Required action
Transcribe exactly the lines that begin the material and continue through the line containing "Feed: 1 mol". Leave out whatever follows.

Information provided
··········
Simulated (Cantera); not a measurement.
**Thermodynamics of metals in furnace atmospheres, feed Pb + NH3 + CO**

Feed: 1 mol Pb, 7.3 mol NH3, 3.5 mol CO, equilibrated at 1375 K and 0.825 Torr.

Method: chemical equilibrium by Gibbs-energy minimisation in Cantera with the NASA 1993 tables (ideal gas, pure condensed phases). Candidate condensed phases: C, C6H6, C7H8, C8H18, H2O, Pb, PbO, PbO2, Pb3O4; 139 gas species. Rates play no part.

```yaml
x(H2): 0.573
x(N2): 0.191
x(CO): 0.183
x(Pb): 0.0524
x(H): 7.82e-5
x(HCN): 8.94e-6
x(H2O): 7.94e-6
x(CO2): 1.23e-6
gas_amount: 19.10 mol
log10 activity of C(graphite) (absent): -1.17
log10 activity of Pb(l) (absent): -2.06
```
··········

Exercise answer
Simulated (Cantera); not a measurement.
**Thermodynamics of metals in furnace atmospheres, feed Pb + NH3 + CO**

Feed: 1 mol Pb, 7.3 mol NH3, 3.5 mol CO, equilibrated at 1375 K and 0.825 Torr.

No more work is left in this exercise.